### Task item
Only the lines below starting at the one that contains "mesh | 1 × 1 × 1 |" and ending at the one that contains "NBANDS = 96 |" are to be reproduced, exactly and with both ends kept.

### Data provided
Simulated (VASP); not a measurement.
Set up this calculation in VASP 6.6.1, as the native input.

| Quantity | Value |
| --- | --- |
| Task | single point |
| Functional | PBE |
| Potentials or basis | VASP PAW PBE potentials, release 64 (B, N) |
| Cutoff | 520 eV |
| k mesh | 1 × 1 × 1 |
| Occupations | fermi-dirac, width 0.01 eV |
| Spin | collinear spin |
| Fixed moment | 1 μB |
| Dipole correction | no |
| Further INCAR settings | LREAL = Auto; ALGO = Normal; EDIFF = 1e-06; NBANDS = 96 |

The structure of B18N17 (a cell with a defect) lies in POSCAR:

### Answer area
| k mesh | 1 × 1 × 1 |
| Occupations | fermi-dirac, width 0.01 eV |
| Spin | collinear spin |
| Fixed moment | 1 μB |
| Dipole correction | no |
| Further INCAR settings | LREAL = Auto; ALGO = Normal; EDIFF = 1e-06; NBANDS = 96 |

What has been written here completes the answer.